#### RAW DATA ####

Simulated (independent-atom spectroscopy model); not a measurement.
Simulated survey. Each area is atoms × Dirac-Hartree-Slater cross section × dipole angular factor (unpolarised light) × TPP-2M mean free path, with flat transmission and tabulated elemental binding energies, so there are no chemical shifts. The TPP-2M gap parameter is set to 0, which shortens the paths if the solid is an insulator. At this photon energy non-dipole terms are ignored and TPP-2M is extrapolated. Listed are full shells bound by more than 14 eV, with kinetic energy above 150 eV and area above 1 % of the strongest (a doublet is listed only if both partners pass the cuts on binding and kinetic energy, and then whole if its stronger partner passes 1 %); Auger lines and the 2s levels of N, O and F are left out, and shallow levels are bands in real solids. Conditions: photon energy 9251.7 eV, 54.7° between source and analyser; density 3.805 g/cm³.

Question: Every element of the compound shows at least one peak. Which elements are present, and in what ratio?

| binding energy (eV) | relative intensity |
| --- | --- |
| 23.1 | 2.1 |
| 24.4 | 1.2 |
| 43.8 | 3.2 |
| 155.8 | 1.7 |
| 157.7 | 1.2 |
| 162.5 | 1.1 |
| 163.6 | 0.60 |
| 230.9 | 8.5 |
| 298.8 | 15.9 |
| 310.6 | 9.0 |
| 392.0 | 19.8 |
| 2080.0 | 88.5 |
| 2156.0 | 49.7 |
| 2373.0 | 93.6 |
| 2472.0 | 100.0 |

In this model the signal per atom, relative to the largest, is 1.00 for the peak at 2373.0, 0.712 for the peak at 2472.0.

####

■ **EXERCISE**: Return only the lines spanning from the first line of the material through the line with "2472.0 | 100.0 |", copied exactly, both ends kept.

■ **TASK OUTPUT**:
Simulated (independent-atom spectroscopy model); not a measurement.
Simulated survey. Each area is atoms × Dirac-Hartree-Slater cross section × dipole angular factor (unpolarised light) × TPP-2M mean free path, with flat transmission and tabulated elemental binding energies, so there are no chemical shifts. The TPP-2M gap parameter is set to 0, which shortens the paths if the solid is an insulator. At this photon energy non-dipole terms are ignored and TPP-2M is extrapolated. Listed are full shells bound by more than 14 eV, with kinetic energy above 150 eV and area above 1 % of the strongest (a doublet is listed only if both partners pass the cuts on binding and kinetic energy, and then whole if its stronger partner passes 1 %); Auger lines and the 2s levels of N, O and F are left out, and shallow levels are bands in real solids. Conditions: photon energy 9251.7 eV, 54.7° between source and analyser; density 3.805 g/cm³.

Question: Every element of the compound shows at least one peak. Which elements are present, and in what ratio?

| binding energy (eV) | relative intensity |
| --- | --- |
| 23.1 | 2.1 |
| 24.4 | 1.2 |
| 43.8 | 3.2 |
| 155.8 | 1.7 |
| 157.7 | 1.2 |
| 162.5 | 1.1 |
| 163.6 | 0.60 |
| 230.9 | 8.5 |
| 298.8 | 15.9 |
| 310.6 | 9.0 |
| 392.0 | 19.8 |
| 2080.0 | 88.5 |
| 2156.0 | 49.7 |
| 2373.0 | 93.6 |
| 2472.0 | 100.0 |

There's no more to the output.